REQUIRED ACTION:
Of the material below, the lines to be retyped are those from the line containing "Vxc | Z | QP |" through the line containing "0.78 | 15.91 |", inclusive; reproduce them exactly.

EXTRACTED INFORMATION:
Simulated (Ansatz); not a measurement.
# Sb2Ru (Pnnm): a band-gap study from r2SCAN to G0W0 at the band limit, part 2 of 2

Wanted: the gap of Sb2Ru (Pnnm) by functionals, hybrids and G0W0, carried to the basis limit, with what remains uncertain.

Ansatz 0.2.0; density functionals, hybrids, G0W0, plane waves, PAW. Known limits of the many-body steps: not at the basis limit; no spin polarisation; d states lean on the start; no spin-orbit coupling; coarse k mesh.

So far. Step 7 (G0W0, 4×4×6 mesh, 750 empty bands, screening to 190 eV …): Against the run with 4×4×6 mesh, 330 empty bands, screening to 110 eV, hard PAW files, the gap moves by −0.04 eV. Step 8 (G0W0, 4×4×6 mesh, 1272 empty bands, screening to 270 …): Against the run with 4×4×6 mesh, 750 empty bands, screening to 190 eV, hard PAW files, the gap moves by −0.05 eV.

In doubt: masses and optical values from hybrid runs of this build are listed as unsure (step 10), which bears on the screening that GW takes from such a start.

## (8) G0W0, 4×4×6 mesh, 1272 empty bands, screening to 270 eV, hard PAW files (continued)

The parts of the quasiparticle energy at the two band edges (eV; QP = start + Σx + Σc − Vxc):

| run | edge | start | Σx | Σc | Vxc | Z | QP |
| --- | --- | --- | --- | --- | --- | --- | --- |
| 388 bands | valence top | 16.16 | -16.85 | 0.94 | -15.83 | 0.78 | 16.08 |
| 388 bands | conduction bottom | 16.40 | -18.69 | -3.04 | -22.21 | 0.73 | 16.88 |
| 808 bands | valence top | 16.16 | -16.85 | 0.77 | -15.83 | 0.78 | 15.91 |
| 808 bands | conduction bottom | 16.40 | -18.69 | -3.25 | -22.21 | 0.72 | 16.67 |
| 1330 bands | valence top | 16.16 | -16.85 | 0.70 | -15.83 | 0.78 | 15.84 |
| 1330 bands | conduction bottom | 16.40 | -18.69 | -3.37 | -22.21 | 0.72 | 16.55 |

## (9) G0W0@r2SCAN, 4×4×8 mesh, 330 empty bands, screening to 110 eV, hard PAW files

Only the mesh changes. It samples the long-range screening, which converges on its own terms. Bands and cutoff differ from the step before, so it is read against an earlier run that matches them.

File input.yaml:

RESPONSE AREA:
| run | edge | start | Σx | Σc | Vxc | Z | QP |
| --- | --- | --- | --- | --- | --- | --- | --- |
| 388 bands | valence top | 16.16 | -16.85 | 0.94 | -15.83 | 0.78 | 16.08 |
| 388 bands | conduction bottom | 16.40 | -18.69 | -3.04 | -22.21 | 0.73 | 16.88 |
| 808 bands | valence top | 16.16 | -16.85 | 0.77 | -15.83 | 0.78 | 15.91 |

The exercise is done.